* [Assigned task] Among the lines below, keep only those from the one containing "These are results" through the one containing "Result: Yes: no", and reproduce them exactly.

■ ■ ■ ■ ■

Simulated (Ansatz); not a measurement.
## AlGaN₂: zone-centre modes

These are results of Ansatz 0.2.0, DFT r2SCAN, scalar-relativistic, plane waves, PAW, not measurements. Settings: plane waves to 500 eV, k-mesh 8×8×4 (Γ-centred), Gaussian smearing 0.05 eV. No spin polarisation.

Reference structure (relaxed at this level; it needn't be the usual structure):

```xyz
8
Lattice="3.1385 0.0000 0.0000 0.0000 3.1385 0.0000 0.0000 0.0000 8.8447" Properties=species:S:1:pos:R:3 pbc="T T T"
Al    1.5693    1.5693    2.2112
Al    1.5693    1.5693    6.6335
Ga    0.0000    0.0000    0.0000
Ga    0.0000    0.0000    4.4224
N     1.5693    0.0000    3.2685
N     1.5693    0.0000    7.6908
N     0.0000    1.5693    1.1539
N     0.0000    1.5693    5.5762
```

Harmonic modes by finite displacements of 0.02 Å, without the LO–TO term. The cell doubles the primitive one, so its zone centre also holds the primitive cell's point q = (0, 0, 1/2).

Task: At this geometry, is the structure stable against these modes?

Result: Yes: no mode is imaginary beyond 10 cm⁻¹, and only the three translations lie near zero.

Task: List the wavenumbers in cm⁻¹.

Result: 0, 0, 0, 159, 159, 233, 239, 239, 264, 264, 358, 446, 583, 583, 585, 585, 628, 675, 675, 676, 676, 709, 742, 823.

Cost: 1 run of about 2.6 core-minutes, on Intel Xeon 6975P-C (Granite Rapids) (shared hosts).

■ ■ ■ ■ ■

* [Exercise response]
These are results of Ansatz 0.2.0, DFT r2SCAN, scalar-relativistic, plane waves, PAW, not measurements. Settings: plane waves to 500 eV, k-mesh 8×8×4 (Γ-centred), Gaussian smearing 0.05 eV. No spin polarisation.

Reference structure (relaxed at this level; it needn't be the usual structure):

```xyz
8
Lattice="3.1385 0.0000 0.0000 0.0000 3.1385 0.0000 0.0000 0.0000 8.8447" Properties=species:S:1:pos:R:3 pbc="T T T"
Al    1.5693    1.5693    2.2112
Al    1.5693    1.5693    6.6335
Ga    0.0000    0.0000    0.0000
Ga    0.0000    0.0000    4.4224
N     1.5693    0.0000    3.2685
N     1.5693    0.0000    7.6908
N     0.0000    1.5693    1.1539
N     0.0000    1.5693    5.5762
```

Harmonic modes by finite displacements of 0.02 Å, without the LO–TO term. The cell doubles the primitive one, so its zone centre also holds the primitive cell's point q = (0, 0, 1/2).

Task: At this geometry, is the structure stable against these modes?

Result: Yes: no mode is imaginary beyond 10 cm⁻¹, and only the three translations lie near zero.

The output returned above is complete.